┄┄┄┄┄┄

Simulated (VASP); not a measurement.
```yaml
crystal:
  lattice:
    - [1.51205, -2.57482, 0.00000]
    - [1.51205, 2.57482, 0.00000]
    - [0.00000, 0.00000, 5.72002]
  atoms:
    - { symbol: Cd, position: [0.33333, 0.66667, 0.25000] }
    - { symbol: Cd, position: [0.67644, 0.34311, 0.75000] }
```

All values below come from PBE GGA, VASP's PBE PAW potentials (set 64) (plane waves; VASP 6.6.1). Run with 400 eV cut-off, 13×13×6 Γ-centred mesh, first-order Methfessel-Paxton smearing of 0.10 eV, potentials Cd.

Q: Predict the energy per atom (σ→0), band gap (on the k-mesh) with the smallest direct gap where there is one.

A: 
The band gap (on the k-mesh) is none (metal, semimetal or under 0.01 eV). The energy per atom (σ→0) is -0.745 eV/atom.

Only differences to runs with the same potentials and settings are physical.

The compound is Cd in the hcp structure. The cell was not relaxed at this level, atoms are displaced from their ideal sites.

┄┄┄┄┄┄

> _WORK ORDER_
Retype all the data, keeping every character the same.

> _ANSWER SECTION_
Simulated (VASP); not a measurement.
```yaml
crystal:
  lattice:
    - [1.51205, -2.57482, 0.00000]
    - [1.51205, 2.57482, 0.00000]
    - [0.00000, 0.00000, 5.72002]
  atoms:
    - { symbol: Cd, position: [0.33333, 0.66667, 0.25000] }
    - { symbol: Cd, position: [0.67644, 0.34311, 0.75000] }
```

All values below come from PBE GGA, VASP's PBE PAW potentials (set 64) (plane waves; VASP 6.6.1). Run with 400 eV cut-off, 13×13×6 Γ-centred mesh, first-order Methfessel-Paxton smearing of 0.10 eV, potentials Cd.

Q: Predict the energy per atom (σ→0), band gap (on the k-mesh) with the smallest direct gap where there is one.

A: 
The band gap (on the k-mesh) is none (metal, semimetal or under 0.01 eV). The energy per atom (σ→0) is -0.745 eV/atom.

Only differences to runs with the same potentials and settings are physical.

The compound is Cd in the hcp structure. The cell was not relaxed at this level, atoms are displaced from their ideal sites.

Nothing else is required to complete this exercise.